**The data**.
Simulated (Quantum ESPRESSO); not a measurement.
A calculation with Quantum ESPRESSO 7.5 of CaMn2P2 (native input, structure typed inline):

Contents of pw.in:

**Exercise**.
Transcribe the data in full, keeping every detail.

**Answer section**.
Simulated (Quantum ESPRESSO); not a measurement.
A calculation with Quantum ESPRESSO 7.5 of CaMn2P2 (native input, structure typed inline):

Contents of pw.in:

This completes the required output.